• **Task item**
Beginning with the first line, please return the entries exactly through the line that contains "The bulk modulus is 140 GPa.", and leave out all later lines.

• **Supplied material**
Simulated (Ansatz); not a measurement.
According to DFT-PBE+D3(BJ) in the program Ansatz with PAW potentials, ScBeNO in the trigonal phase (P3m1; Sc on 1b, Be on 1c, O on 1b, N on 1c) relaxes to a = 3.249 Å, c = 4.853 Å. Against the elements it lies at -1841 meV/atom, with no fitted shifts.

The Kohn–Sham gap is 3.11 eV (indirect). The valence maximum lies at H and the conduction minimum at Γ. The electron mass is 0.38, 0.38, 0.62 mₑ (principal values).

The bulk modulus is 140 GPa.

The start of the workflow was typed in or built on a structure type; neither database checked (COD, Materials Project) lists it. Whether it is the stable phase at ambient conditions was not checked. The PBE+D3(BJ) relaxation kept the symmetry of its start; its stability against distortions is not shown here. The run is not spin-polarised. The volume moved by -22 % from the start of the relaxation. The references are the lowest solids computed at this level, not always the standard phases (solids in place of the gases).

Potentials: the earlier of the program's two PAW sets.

• **Reply**
Simulated (Ansatz); not a measurement.
According to DFT-PBE+D3(BJ) in the program Ansatz with PAW potentials, ScBeNO in the trigonal phase (P3m1; Sc on 1b, Be on 1c, O on 1b, N on 1c) relaxes to a = 3.249 Å, c = 4.853 Å. Against the elements it lies at -1841 meV/atom, with no fitted shifts.

The Kohn–Sham gap is 3.11 eV (indirect). The valence maximum lies at H and the conduction minimum at Γ. The electron mass is 0.38, 0.38, 0.62 mₑ (principal values).

The bulk modulus is 140 GPa.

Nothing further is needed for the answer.